WORK INSTRUCTION
Give back only the lines in the records below from the one with "# HS (SMILES [SH]): RPA@PBE0/def2-TZVPPD" to the one with "### 1 The molecule", both inclusive, word for word.

SUPPLIED DATA
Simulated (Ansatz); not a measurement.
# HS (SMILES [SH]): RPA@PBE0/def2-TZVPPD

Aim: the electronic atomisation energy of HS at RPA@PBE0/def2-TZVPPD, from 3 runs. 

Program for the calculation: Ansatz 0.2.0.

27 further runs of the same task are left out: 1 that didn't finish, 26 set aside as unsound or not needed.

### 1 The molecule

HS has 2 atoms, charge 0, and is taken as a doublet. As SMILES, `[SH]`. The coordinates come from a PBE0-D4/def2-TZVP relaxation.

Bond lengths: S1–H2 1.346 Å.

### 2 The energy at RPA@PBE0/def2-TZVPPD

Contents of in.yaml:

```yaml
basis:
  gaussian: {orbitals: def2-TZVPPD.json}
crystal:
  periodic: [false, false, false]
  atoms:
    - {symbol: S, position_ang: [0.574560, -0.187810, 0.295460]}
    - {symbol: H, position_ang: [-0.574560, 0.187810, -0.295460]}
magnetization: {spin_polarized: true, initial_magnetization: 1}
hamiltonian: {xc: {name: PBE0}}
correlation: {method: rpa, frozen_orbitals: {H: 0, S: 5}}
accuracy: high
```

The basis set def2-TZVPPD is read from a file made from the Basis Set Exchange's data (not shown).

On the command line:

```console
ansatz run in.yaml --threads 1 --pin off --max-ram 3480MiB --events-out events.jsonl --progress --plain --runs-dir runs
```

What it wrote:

PROBLEM SOLUTION
# HS (SMILES [SH]): RPA@PBE0/def2-TZVPPD

Aim: the electronic atomisation energy of HS at RPA@PBE0/def2-TZVPPD, from 3 runs. 

Program for the calculation: Ansatz 0.2.0.

27 further runs of the same task are left out: 1 that didn't finish, 26 set aside as unsound or not needed.

### 1 The molecule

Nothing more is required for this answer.